◆ Material supplied:
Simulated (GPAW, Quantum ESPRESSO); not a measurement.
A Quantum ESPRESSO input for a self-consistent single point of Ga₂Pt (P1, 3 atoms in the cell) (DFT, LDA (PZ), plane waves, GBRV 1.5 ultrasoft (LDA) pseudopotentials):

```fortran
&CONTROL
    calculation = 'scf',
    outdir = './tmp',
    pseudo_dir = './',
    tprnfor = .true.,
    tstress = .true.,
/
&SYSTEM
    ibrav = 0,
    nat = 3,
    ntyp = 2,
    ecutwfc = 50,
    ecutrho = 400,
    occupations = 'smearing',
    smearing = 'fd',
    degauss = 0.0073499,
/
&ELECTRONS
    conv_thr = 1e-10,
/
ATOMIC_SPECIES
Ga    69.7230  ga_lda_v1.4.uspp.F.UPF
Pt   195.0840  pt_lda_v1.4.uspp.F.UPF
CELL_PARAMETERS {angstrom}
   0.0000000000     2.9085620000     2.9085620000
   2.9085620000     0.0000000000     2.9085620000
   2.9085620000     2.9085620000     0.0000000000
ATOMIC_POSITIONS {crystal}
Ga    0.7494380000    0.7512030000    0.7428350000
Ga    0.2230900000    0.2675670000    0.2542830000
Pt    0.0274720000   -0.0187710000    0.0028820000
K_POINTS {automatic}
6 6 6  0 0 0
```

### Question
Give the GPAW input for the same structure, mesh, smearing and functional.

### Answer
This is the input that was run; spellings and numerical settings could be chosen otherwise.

◆ Work item: Repeat the data above. Change nothing.

◆ Exercise response:
Simulated (GPAW, Quantum ESPRESSO); not a measurement.
A Quantum ESPRESSO input for a self-consistent single point of Ga₂Pt (P1, 3 atoms in the cell) (DFT, LDA (PZ), plane waves, GBRV 1.5 ultrasoft (LDA) pseudopotentials):

```fortran
&CONTROL
    calculation = 'scf',
    outdir = './tmp',
    pseudo_dir = './',
    tprnfor = .true.,
    tstress = .true.,
/
&SYSTEM
    ibrav = 0,
    nat = 3,
    ntyp = 2,
    ecutwfc = 50,
    ecutrho = 400,
    occupations = 'smearing',
    smearing = 'fd',
    degauss = 0.0073499,
/
&ELECTRONS
    conv_thr = 1e-10,
/
ATOMIC_SPECIES
Ga    69.7230  ga_lda_v1.4.uspp.F.UPF
Pt   195.0840  pt_lda_v1.4.uspp.F.UPF
CELL_PARAMETERS {angstrom}
   0.0000000000     2.9085620000     2.9085620000
   2.9085620000     0.0000000000     2.9085620000
   2.9085620000     2.9085620000     0.0000000000
ATOMIC_POSITIONS {crystal}
Ga    0.7494380000    0.7512030000    0.7428350000
Ga    0.2230900000    0.2675670000    0.2542830000
Pt    0.0274720000   -0.0187710000    0.0028820000
K_POINTS {automatic}
6 6 6  0 0 0
```

### Question
Give the GPAW input for the same structure, mesh, smearing and functional.

### Answer
This is the input that was run; spellings and numerical settings could be chosen otherwise.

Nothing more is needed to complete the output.